### WORK INSTRUCTION
Starting with the first line and ending with the last, transcribe the data exactly.

### DATA EXTRACT
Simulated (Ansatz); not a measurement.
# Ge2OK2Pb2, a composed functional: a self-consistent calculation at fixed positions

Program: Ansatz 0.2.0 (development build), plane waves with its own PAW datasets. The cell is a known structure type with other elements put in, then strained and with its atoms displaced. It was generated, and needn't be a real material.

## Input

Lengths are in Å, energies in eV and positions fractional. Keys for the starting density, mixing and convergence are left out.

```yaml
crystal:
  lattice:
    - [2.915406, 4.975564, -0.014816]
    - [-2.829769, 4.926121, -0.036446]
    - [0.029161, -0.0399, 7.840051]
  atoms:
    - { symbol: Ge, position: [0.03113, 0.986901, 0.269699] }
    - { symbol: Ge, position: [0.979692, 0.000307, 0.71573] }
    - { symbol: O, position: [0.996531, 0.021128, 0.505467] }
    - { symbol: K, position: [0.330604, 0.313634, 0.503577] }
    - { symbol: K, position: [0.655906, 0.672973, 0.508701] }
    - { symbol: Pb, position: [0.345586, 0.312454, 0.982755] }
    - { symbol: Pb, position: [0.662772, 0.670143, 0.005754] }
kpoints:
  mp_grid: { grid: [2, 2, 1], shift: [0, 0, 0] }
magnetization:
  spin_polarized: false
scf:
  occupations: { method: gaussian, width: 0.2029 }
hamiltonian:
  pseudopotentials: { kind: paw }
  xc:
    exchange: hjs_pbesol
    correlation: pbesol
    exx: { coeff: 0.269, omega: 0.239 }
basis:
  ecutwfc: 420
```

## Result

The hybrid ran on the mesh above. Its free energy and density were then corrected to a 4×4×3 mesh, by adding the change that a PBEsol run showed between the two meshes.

### ANSWER SECTION
Simulated (Ansatz); not a measurement.
# Ge2OK2Pb2, a composed functional: a self-consistent calculation at fixed positions

Program: Ansatz 0.2.0 (development build), plane waves with its own PAW datasets. The cell is a known structure type with other elements put in, then strained and with its atoms displaced. It was generated, and needn't be a real material.

## Input

Lengths are in Å, energies in eV and positions fractional. Keys for the starting density, mixing and convergence are left out.

```yaml
crystal:
  lattice:
    - [2.915406, 4.975564, -0.014816]
    - [-2.829769, 4.926121, -0.036446]
    - [0.029161, -0.0399, 7.840051]
  atoms:
    - { symbol: Ge, position: [0.03113, 0.986901, 0.269699] }
    - { symbol: Ge, position: [0.979692, 0.000307, 0.71573] }
    - { symbol: O, position: [0.996531, 0.021128, 0.505467] }
    - { symbol: K, position: [0.330604, 0.313634, 0.503577] }
    - { symbol: K, position: [0.655906, 0.672973, 0.508701] }
    - { symbol: Pb, position: [0.345586, 0.312454, 0.982755] }
    - { symbol: Pb, position: [0.662772, 0.670143, 0.005754] }
kpoints:
  mp_grid: { grid: [2, 2, 1], shift: [0, 0, 0] }
magnetization:
  spin_polarized: false
scf:
  occupations: { method: gaussian, width: 0.2029 }
hamiltonian:
  pseudopotentials: { kind: paw }
  xc:
    exchange: hjs_pbesol
    correlation: pbesol
    exx: { coeff: 0.269, omega: 0.239 }
basis:
  ecutwfc: 420
```

## Result

The hybrid ran on the mesh above. Its free energy and density were then corrected to a 4×4×3 mesh, by adding the change that a PBEsol run showed between the two meshes.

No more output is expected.